Brief:
Starting at the line that contains "cell | 73 | 73 |" in the listing below, write out every line word for word until you have written the line that contains "(μB) | 1.78 |".

—————

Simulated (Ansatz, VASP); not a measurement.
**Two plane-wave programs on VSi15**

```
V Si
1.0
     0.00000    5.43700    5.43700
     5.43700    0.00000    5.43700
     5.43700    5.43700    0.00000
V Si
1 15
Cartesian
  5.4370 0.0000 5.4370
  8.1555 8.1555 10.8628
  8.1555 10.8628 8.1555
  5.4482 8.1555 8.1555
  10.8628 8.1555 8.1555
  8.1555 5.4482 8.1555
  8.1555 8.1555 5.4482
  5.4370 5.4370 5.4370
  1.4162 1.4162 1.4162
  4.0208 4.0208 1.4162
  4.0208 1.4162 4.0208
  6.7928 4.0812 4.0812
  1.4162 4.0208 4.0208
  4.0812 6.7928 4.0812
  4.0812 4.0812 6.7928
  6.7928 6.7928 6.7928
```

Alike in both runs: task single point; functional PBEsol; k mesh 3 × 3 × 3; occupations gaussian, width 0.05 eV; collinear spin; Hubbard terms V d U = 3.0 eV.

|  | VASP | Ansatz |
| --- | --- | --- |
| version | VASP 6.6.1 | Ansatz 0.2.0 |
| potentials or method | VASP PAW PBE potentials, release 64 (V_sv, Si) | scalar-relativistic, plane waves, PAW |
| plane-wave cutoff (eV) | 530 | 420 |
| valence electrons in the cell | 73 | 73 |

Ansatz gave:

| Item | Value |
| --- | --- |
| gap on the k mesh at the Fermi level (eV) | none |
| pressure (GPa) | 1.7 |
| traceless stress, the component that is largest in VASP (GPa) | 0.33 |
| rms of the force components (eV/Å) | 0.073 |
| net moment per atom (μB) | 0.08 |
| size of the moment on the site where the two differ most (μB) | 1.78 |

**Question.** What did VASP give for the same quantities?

—————

Task response:
| valence electrons in the cell | 73 | 73 |

Ansatz gave:

| Item | Value |
| --- | --- |
| gap on the k mesh at the Fermi level (eV) | none |
| pressure (GPa) | 1.7 |
| traceless stress, the component that is largest in VASP (GPa) | 0.33 |
| rms of the force components (eV/Å) | 0.073 |
| net moment per atom (μB) | 0.08 |
| size of the moment on the site where the two differ most (μB) | 1.78 |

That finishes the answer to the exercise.